» **Exercise data**
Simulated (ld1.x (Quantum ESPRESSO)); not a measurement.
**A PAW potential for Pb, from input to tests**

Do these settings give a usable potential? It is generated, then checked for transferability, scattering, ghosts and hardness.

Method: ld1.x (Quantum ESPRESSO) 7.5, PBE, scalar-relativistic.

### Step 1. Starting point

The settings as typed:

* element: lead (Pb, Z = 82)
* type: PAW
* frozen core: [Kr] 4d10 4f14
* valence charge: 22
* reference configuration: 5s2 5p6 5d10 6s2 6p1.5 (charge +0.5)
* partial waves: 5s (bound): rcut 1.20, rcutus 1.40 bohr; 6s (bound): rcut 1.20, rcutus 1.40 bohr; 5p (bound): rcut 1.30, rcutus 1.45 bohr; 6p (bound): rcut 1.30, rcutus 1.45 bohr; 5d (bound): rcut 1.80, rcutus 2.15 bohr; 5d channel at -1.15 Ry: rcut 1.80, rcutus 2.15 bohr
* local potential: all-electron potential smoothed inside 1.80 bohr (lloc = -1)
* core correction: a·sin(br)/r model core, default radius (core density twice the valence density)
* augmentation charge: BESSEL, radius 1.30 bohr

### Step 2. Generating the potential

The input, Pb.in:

» **Work task**
Provide an exact copy of all the material.

» **Exercise solution**
Simulated (ld1.x (Quantum ESPRESSO)); not a measurement.
**A PAW potential for Pb, from input to tests**

Do these settings give a usable potential? It is generated, then checked for transferability, scattering, ghosts and hardness.

Method: ld1.x (Quantum ESPRESSO) 7.5, PBE, scalar-relativistic.

### Step 1. Starting point

The settings as typed:

* element: lead (Pb, Z = 82)
* type: PAW
* frozen core: [Kr] 4d10 4f14
* valence charge: 22
* reference configuration: 5s2 5p6 5d10 6s2 6p1.5 (charge +0.5)
* partial waves: 5s (bound): rcut 1.20, rcutus 1.40 bohr; 6s (bound): rcut 1.20, rcutus 1.40 bohr; 5p (bound): rcut 1.30, rcutus 1.45 bohr; 6p (bound): rcut 1.30, rcutus 1.45 bohr; 5d (bound): rcut 1.80, rcutus 2.15 bohr; 5d channel at -1.15 Ry: rcut 1.80, rcutus 2.15 bohr
* local potential: all-electron potential smoothed inside 1.80 bohr (lloc = -1)
* core correction: a·sin(br)/r model core, default radius (core density twice the valence density)
* augmentation charge: BESSEL, radius 1.30 bohr

### Step 2. Generating the potential

The input, Pb.in:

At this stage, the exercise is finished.